*DATASET RECORDS*
>>>
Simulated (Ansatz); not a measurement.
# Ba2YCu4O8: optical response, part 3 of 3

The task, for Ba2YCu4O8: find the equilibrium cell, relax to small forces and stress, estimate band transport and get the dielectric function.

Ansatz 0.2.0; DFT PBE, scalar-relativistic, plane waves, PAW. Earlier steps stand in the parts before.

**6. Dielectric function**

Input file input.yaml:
<<<

*WORK ORDER*
Taking care to miss no line, set down the whole listing above exactly.

*TASK RESULT*
Simulated (Ansatz); not a measurement.
# Ba2YCu4O8: optical response, part 3 of 3

The task, for Ba2YCu4O8: find the equilibrium cell, relax to small forces and stress, estimate band transport and get the dielectric function.

Ansatz 0.2.0; DFT PBE, scalar-relativistic, plane waves, PAW. Earlier steps stand in the parts before.

**6. Dielectric function**

Input file input.yaml:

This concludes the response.